» Action item: Your task is to retype the listing word for word.

» Stored data:
+ + + + + + +
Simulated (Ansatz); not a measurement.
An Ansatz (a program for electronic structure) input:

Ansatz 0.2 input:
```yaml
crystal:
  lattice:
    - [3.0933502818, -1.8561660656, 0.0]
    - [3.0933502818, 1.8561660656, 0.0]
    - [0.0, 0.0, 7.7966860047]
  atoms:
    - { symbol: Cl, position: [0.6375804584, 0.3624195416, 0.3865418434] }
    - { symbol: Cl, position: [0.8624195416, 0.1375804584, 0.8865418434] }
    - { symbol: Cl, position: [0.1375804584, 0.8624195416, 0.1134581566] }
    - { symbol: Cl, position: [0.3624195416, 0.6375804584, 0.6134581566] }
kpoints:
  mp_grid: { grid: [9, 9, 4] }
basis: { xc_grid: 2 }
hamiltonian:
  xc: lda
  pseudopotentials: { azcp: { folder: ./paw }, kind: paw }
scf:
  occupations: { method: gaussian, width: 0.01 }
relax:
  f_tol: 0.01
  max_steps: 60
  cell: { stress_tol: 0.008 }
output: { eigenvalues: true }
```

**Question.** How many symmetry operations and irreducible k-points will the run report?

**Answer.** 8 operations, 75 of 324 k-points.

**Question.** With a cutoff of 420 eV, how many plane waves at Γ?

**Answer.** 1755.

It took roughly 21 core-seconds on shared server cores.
+ + + + + + +

» Exercise result:
Simulated (Ansatz); not a measurement.
An Ansatz (a program for electronic structure) input:

Ansatz 0.2 input:
```yaml
crystal:
  lattice:
    - [3.0933502818, -1.8561660656, 0.0]
    - [3.0933502818, 1.8561660656, 0.0]
    - [0.0, 0.0, 7.7966860047]
  atoms:
    - { symbol: Cl, position: [0.6375804584, 0.3624195416, 0.3865418434] }
    - { symbol: Cl, position: [0.8624195416, 0.1375804584, 0.8865418434] }
    - { symbol: Cl, position: [0.1375804584, 0.8624195416, 0.1134581566] }
    - { symbol: Cl, position: [0.3624195416, 0.6375804584, 0.6134581566] }
kpoints:
  mp_grid: { grid: [9, 9, 4] }
basis: { xc_grid: 2 }
hamiltonian:
  xc: lda
  pseudopotentials: { azcp: { folder: ./paw }, kind: paw }
scf:
  occupations: { method: gaussian, width: 0.01 }
relax:
  f_tol: 0.01
  max_steps: 60
  cell: { stress_tol: 0.008 }
output: { eigenvalues: true }
```

**Question.** How many symmetry operations and irreducible k-points will the run report?

**Answer.** 8 operations, 75 of 324 k-points.

**Question.** With a cutoff of 420 eV, how many plane waves at Γ?

**Answer.** 1755.

It took roughly 21 core-seconds on shared server cores.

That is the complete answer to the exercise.